Work task
Only the lines from the beginning of the data below through the line that contains "In each cell" should be repeated, exactly as written.

Provided records
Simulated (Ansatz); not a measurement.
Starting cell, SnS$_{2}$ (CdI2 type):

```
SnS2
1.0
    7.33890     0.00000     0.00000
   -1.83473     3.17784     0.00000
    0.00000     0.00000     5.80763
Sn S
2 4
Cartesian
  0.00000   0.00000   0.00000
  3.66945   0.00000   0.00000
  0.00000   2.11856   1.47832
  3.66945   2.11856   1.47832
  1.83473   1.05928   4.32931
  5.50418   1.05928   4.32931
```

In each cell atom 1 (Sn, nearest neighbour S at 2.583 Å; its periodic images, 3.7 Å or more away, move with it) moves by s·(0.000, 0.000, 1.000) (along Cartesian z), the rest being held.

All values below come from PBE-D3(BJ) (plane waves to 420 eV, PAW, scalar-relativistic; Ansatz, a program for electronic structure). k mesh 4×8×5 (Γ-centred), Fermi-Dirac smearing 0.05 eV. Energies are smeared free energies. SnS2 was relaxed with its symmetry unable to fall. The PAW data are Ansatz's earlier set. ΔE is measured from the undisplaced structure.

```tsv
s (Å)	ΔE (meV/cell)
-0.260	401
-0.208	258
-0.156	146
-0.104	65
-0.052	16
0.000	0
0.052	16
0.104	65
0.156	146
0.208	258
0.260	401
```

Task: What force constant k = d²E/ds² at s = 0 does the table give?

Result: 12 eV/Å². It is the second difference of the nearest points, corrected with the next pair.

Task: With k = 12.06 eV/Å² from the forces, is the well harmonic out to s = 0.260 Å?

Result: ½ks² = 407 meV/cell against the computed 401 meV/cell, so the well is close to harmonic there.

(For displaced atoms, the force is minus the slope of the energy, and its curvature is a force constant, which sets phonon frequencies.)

Task result
Simulated (Ansatz); not a measurement.
Starting cell, SnS$_{2}$ (CdI2 type):

```
SnS2
1.0
    7.33890     0.00000     0.00000
   -1.83473     3.17784     0.00000
    0.00000     0.00000     5.80763
Sn S
2 4
Cartesian
  0.00000   0.00000   0.00000
  3.66945   0.00000   0.00000
  0.00000   2.11856   1.47832
  3.66945   2.11856   1.47832
  1.83473   1.05928   4.32931
  5.50418   1.05928   4.32931
```

In each cell atom 1 (Sn, nearest neighbour S at 2.583 Å; its periodic images, 3.7 Å or more away, move with it) moves by s·(0.000, 0.000, 1.000) (along Cartesian z), the rest being held.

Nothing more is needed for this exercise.